- ACTION ITEM: Write out, word for word, only the data from its first line to the line containing "Level of theory, where".

[MATERIAL PROVIDED — start]

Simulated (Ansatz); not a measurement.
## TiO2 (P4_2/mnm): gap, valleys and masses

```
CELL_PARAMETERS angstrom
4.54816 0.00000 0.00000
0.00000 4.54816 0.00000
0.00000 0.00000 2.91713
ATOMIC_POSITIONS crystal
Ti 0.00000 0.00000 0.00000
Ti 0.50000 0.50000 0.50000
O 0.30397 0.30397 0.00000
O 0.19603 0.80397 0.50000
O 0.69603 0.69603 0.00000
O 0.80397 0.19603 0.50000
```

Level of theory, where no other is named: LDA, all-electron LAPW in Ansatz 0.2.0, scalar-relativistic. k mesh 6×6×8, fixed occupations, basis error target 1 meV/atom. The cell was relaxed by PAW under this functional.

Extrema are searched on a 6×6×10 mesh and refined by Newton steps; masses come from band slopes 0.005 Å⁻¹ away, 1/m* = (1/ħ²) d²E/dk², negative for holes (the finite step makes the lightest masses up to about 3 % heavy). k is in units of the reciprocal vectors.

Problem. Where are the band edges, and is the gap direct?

[MATERIAL PROVIDED — finish]

- WRITTEN REPLY:
Simulated (Ansatz); not a measurement.
## TiO2 (P4_2/mnm): gap, valleys and masses

```
CELL_PARAMETERS angstrom
4.54816 0.00000 0.00000
0.00000 4.54816 0.00000
0.00000 0.00000 2.91713
ATOMIC_POSITIONS crystal
Ti 0.00000 0.00000 0.00000
Ti 0.50000 0.50000 0.50000
O 0.30397 0.30397 0.00000
O 0.19603 0.80397 0.50000
O 0.69603 0.69603 0.00000
O 0.80397 0.19603 0.50000
```

Level of theory, where no other is named: LDA, all-electron LAPW in Ansatz 0.2.0, scalar-relativistic. k mesh 6×6×8, fixed occupations, basis error target 1 meV/atom. The cell was relaxed by PAW under this functional.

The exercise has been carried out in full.